Print out every record below, exactly as written.

+++

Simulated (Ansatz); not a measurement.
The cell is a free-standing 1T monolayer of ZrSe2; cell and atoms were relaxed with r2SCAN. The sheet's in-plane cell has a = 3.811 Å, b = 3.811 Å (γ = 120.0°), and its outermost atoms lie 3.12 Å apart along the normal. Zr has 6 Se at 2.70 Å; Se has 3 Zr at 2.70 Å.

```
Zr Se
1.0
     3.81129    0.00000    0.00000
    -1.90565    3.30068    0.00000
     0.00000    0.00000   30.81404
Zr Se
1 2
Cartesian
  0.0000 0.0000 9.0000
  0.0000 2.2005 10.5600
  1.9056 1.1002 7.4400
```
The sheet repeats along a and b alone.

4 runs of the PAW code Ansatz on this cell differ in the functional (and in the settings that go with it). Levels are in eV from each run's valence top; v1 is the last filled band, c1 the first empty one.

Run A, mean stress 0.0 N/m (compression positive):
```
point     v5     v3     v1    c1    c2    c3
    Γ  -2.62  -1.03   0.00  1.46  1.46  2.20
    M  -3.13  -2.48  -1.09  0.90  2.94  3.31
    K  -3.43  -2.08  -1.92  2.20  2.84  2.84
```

+++

● **Answer space**
Simulated (Ansatz); not a measurement.
The cell is a free-standing 1T monolayer of ZrSe2; cell and atoms were relaxed with r2SCAN. The sheet's in-plane cell has a = 3.811 Å, b = 3.811 Å (γ = 120.0°), and its outermost atoms lie 3.12 Å apart along the normal. Zr has 6 Se at 2.70 Å; Se has 3 Zr at 2.70 Å.

```
Zr Se
1.0
     3.81129    0.00000    0.00000
    -1.90565    3.30068    0.00000
     0.00000    0.00000   30.81404
Zr Se
1 2
Cartesian
  0.0000 0.0000 9.0000
  0.0000 2.2005 10.5600
  1.9056 1.1002 7.4400
```
The sheet repeats along a and b alone.

4 runs of the PAW code Ansatz on this cell differ in the functional (and in the settings that go with it). Levels are in eV from each run's valence top; v1 is the last filled band, c1 the first empty one.

Run A, mean stress 0.0 N/m (compression positive):
```
point     v5     v3     v1    c1    c2    c3
    Γ  -2.62  -1.03   0.00  1.46  1.46  2.20
    M  -3.13  -2.48  -1.09  0.90  2.94  3.31
    K  -3.43  -2.08  -1.92  2.20  2.84  2.84
```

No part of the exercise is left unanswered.